:: Required action ::
Of all the lines below, return only those starting with the line holding "(part 1 of 2)**" and going on through the line holding "Spin–orbit coupling is", exactly as written.

── Supplied data ──

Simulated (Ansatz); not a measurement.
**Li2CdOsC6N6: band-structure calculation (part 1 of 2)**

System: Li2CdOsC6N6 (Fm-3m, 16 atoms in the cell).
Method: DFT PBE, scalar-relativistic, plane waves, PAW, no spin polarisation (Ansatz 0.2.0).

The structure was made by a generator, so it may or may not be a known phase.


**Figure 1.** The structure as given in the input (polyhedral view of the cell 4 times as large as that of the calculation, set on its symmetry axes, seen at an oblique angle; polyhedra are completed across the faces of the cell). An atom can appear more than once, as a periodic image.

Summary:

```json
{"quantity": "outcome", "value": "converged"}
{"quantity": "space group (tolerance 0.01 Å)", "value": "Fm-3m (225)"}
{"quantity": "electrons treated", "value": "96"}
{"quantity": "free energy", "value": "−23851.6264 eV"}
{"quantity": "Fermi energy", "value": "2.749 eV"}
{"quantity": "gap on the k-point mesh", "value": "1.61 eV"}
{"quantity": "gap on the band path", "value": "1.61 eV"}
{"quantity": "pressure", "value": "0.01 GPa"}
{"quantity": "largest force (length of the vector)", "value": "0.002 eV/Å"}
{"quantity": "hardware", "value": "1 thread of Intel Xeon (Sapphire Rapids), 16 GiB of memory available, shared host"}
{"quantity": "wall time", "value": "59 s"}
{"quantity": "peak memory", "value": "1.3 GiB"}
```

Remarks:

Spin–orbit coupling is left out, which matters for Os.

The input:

───

:: Written response ::
**Li2CdOsC6N6: band-structure calculation (part 1 of 2)**

System: Li2CdOsC6N6 (Fm-3m, 16 atoms in the cell).
Method: DFT PBE, scalar-relativistic, plane waves, PAW, no spin polarisation (Ansatz 0.2.0).

The structure was made by a generator, so it may or may not be a known phase.


**Figure 1.** The structure as given in the input (polyhedral view of the cell 4 times as large as that of the calculation, set on its symmetry axes, seen at an oblique angle; polyhedra are completed across the faces of the cell). An atom can appear more than once, as a periodic image.

Summary:

```json
{"quantity": "outcome", "value": "converged"}
{"quantity": "space group (tolerance 0.01 Å)", "value": "Fm-3m (225)"}
{"quantity": "electrons treated", "value": "96"}
{"quantity": "free energy", "value": "−23851.6264 eV"}
{"quantity": "Fermi energy", "value": "2.749 eV"}
{"quantity": "gap on the k-point mesh", "value": "1.61 eV"}
{"quantity": "gap on the band path", "value": "1.61 eV"}
{"quantity": "pressure", "value": "0.01 GPa"}
{"quantity": "largest force (length of the vector)", "value": "0.002 eV/Å"}
{"quantity": "hardware", "value": "1 thread of Intel Xeon (Sapphire Rapids), 16 GiB of memory available, shared host"}
{"quantity": "wall time", "value": "59 s"}
{"quantity": "peak memory", "value": "1.3 GiB"}
```

Remarks:

Spin–orbit coupling is left out, which matters for Os.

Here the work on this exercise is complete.